#### Work item
Without leaving out a single line, copy the records exactly.

--- START ---

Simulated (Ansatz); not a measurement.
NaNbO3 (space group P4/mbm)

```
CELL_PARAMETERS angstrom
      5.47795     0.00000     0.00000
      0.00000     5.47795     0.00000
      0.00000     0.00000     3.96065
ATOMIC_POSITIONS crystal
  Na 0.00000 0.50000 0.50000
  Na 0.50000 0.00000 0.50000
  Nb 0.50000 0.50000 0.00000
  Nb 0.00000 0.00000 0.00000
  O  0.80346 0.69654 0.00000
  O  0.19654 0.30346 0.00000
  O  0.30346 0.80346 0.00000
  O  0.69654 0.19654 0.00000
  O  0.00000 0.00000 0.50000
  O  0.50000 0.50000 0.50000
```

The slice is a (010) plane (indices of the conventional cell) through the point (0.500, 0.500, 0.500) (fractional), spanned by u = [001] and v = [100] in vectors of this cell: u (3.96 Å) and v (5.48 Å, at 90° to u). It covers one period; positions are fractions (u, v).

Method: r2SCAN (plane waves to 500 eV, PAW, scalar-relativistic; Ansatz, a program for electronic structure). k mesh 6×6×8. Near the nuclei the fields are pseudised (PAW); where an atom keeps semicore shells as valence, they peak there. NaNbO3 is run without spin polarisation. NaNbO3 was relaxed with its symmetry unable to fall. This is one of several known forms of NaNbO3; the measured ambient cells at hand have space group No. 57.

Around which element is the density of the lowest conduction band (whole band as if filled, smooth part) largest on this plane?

--- END ---

#### Written response
Simulated (Ansatz); not a measurement.
NaNbO3 (space group P4/mbm)

```
CELL_PARAMETERS angstrom
      5.47795     0.00000     0.00000
      0.00000     5.47795     0.00000
      0.00000     0.00000     3.96065
ATOMIC_POSITIONS crystal
  Na 0.00000 0.50000 0.50000
  Na 0.50000 0.00000 0.50000
  Nb 0.50000 0.50000 0.00000
  Nb 0.00000 0.00000 0.00000
  O  0.80346 0.69654 0.00000
  O  0.19654 0.30346 0.00000
  O  0.30346 0.80346 0.00000
  O  0.69654 0.19654 0.00000
  O  0.00000 0.00000 0.50000
  O  0.50000 0.50000 0.50000
```

The slice is a (010) plane (indices of the conventional cell) through the point (0.500, 0.500, 0.500) (fractional), spanned by u = [001] and v = [100] in vectors of this cell: u (3.96 Å) and v (5.48 Å, at 90° to u). It covers one period; positions are fractions (u, v).

Method: r2SCAN (plane waves to 500 eV, PAW, scalar-relativistic; Ansatz, a program for electronic structure). k mesh 6×6×8. Near the nuclei the fields are pseudised (PAW); where an atom keeps semicore shells as valence, they peak there. NaNbO3 is run without spin polarisation. NaNbO3 was relaxed with its symmetry unable to fall. This is one of several known forms of NaNbO3; the measured ambient cells at hand have space group No. 57.

Around which element is the density of the lowest conduction band (whole band as if filled, smooth part) largest on this plane?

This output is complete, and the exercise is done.